Work request
For the material below, output exactly the span from the line with "The self-consistent density" to the line with "This step: DFT, PBE, plane-wave", including both, and nothing besides.

-------- Input data --------

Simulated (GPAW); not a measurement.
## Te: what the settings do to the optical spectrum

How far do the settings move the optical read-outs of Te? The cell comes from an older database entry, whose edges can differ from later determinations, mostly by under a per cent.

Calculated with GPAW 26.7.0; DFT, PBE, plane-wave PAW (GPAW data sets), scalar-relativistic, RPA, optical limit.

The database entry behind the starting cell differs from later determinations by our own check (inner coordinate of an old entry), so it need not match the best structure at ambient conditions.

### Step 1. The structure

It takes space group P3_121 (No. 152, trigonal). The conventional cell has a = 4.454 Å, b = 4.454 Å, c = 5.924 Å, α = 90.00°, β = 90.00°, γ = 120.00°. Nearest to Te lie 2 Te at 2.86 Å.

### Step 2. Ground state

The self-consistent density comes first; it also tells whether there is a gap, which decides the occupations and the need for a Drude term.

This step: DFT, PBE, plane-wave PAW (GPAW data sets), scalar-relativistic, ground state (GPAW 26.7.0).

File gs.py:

--------

Expected answer
The self-consistent density comes first; it also tells whether there is a gap, which decides the occupations and the need for a Drude term.

This step: DFT, PBE, plane-wave PAW (GPAW data sets), scalar-relativistic, ground state (GPAW 26.7.0).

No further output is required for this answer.